WORK INSTRUCTION:
Begin with the first line of the listing and quote every line through the one containing "All numbers are"; give only those lines.

━━━━━━

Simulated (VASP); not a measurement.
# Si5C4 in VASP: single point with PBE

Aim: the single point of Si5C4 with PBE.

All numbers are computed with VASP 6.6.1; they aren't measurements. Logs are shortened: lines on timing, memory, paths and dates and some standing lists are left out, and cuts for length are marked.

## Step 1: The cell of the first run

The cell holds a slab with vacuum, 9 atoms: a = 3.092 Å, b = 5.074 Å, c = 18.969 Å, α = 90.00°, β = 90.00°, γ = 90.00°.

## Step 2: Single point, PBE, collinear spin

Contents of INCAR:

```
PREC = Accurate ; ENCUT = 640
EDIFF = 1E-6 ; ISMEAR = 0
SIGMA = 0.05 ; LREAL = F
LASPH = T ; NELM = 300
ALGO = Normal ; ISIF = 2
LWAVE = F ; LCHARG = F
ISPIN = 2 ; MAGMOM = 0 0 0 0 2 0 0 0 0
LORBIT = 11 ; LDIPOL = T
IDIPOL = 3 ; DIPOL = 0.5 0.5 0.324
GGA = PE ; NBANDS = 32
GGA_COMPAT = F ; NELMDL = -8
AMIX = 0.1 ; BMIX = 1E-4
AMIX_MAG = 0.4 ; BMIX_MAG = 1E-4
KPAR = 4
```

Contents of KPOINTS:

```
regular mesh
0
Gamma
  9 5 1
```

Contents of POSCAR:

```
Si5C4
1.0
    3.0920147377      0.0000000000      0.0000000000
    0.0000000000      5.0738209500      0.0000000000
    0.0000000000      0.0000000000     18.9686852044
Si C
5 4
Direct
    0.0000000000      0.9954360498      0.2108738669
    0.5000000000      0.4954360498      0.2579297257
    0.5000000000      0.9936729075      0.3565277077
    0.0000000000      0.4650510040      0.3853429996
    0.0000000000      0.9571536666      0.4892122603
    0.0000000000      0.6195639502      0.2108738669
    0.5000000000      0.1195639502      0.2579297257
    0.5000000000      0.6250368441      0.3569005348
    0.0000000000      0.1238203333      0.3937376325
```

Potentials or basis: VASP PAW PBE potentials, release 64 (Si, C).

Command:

━━━━━━

EXERCISE OUTPUT:
Simulated (VASP); not a measurement.
# Si5C4 in VASP: single point with PBE

Aim: the single point of Si5C4 with PBE.

All numbers are computed with VASP 6.6.1; they aren't measurements. Logs are shortened: lines on timing, memory, paths and dates and some standing lists are left out, and cuts for length are marked.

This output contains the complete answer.